**Exercise**
Go through the listing below from its first line and repeat each line exactly, ending at the line containing "Answer: gap on" and including it.

**Data excerpts**
——
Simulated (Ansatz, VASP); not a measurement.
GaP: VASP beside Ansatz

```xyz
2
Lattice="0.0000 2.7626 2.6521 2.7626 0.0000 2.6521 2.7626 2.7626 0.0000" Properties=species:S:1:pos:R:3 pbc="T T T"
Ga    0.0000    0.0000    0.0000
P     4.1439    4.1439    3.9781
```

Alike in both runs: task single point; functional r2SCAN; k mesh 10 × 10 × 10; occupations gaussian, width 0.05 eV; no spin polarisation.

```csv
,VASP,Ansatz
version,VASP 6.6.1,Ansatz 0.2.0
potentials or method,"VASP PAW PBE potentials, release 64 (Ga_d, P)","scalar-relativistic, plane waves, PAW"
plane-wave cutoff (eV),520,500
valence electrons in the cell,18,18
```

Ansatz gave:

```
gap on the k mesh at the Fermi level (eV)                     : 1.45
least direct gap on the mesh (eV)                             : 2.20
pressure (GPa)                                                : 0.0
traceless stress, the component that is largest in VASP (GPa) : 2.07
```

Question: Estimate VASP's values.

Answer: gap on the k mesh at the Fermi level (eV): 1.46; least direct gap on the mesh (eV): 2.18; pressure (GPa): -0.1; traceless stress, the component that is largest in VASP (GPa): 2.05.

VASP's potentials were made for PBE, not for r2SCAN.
——

**Result**
Simulated (Ansatz, VASP); not a measurement.
GaP: VASP beside Ansatz

```xyz
2
Lattice="0.0000 2.7626 2.6521 2.7626 0.0000 2.6521 2.7626 2.7626 0.0000" Properties=species:S:1:pos:R:3 pbc="T T T"
Ga    0.0000    0.0000    0.0000
P     4.1439    4.1439    3.9781
```

Alike in both runs: task single point; functional r2SCAN; k mesh 10 × 10 × 10; occupations gaussian, width 0.05 eV; no spin polarisation.

```csv
,VASP,Ansatz
version,VASP 6.6.1,Ansatz 0.2.0
potentials or method,"VASP PAW PBE potentials, release 64 (Ga_d, P)","scalar-relativistic, plane waves, PAW"
plane-wave cutoff (eV),520,500
valence electrons in the cell,18,18
```

Ansatz gave:

```
gap on the k mesh at the Fermi level (eV)                     : 1.45
least direct gap on the mesh (eV)                             : 2.20
pressure (GPa)                                                : 0.0
traceless stress, the component that is largest in VASP (GPa) : 2.07
```

Question: Estimate VASP's values.

Answer: gap on the k mesh at the Fermi level (eV): 1.46; least direct gap on the mesh (eV): 2.18; pressure (GPa): -0.1; traceless stress, the component that is largest in VASP (GPa): 2.05.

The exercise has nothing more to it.